◆ DATA SHOWN:
--- START ---
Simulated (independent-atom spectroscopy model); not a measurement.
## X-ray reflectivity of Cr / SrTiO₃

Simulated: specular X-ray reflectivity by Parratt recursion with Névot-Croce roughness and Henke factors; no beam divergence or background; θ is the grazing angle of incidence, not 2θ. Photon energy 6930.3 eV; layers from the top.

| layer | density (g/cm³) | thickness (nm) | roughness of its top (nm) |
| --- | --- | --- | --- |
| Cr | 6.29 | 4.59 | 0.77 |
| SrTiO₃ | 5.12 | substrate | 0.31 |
--- END ---

The records above are to be transcribed exactly, with nothing left out.

◆ YOUR RESPONSE:
Simulated (independent-atom spectroscopy model); not a measurement.
## X-ray reflectivity of Cr / SrTiO₃

Simulated: specular X-ray reflectivity by Parratt recursion with Névot-Croce roughness and Henke factors; no beam divergence or background; θ is the grazing angle of incidence, not 2θ. Photon energy 6930.3 eV; layers from the top.

| layer | density (g/cm³) | thickness (nm) | roughness of its top (nm) |
| --- | --- | --- | --- |
| Cr | 6.29 | 4.59 | 0.77 |
| SrTiO₃ | 5.12 | substrate | 0.31 |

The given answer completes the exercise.